- WORK ORDER
Return the lines below exactly as they appear, please, starting with the first and ending with the one that contains "Symmetry: P6_3/mmc, No.".

- SOURCE MATERIAL
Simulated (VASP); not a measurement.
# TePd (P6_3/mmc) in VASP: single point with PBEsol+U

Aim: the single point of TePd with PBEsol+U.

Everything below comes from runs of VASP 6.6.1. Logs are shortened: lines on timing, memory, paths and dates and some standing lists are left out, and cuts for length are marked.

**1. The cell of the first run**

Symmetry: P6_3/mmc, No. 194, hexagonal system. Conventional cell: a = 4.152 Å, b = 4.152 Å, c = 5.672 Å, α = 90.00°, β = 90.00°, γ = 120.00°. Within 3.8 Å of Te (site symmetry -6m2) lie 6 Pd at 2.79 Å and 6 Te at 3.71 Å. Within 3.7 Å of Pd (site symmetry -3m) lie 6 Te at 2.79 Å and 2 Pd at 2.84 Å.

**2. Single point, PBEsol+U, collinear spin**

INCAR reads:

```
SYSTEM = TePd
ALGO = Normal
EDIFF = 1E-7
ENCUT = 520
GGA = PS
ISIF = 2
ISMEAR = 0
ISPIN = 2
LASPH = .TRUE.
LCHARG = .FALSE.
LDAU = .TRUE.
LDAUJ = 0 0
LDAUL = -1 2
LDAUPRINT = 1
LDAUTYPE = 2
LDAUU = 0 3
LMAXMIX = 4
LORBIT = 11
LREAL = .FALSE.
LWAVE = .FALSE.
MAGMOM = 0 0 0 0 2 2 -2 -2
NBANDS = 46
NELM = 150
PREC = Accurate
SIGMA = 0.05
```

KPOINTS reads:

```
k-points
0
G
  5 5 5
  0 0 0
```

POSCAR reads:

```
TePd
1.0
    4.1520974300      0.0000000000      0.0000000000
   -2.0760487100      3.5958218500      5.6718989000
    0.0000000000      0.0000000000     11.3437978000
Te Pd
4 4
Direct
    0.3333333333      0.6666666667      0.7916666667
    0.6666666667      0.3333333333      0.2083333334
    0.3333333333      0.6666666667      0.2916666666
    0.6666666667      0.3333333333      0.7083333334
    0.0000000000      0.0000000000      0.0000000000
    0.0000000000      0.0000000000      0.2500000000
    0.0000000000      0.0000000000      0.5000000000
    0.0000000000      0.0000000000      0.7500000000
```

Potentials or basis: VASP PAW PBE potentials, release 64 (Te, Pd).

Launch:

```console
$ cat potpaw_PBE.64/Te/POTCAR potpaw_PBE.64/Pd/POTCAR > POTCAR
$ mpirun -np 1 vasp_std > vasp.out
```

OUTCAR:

- RESULT
Simulated (VASP); not a measurement.
# TePd (P6_3/mmc) in VASP: single point with PBEsol+U

Aim: the single point of TePd with PBEsol+U.

Everything below comes from runs of VASP 6.6.1. Logs are shortened: lines on timing, memory, paths and dates and some standing lists are left out, and cuts for length are marked.

**1. The cell of the first run**

Symmetry: P6_3/mmc, No. 194, hexagonal system. Conventional cell: a = 4.152 Å, b = 4.152 Å, c = 5.672 Å, α = 90.00°, β = 90.00°, γ = 120.00°. Within 3.8 Å of Te (site symmetry -6m2) lie 6 Pd at 2.79 Å and 6 Te at 3.71 Å. Within 3.7 Å of Pd (site symmetry -3m) lie 6 Te at 2.79 Å and 2 Pd at 2.84 Å.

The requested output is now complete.